- Required action -
Every record here must be set down once more, precisely as it reads.

_ _ _ _
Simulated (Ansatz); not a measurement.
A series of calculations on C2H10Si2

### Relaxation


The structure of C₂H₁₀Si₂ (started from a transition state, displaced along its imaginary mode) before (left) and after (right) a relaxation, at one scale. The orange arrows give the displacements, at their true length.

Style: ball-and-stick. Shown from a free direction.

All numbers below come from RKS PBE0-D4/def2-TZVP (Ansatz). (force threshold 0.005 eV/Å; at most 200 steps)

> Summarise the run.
_ _ _ _

- Written reply -
Simulated (Ansatz); not a measurement.
A series of calculations on C2H10Si2

### Relaxation


The structure of C₂H₁₀Si₂ (started from a transition state, displaced along its imaginary mode) before (left) and after (right) a relaxation, at one scale. The orange arrows give the displacements, at their true length.

Style: ball-and-stick. Shown from a free direction.

All numbers below come from RKS PBE0-D4/def2-TZVP (Ansatz). (force threshold 0.005 eV/Å; at most 200 steps)

> Summarise the run.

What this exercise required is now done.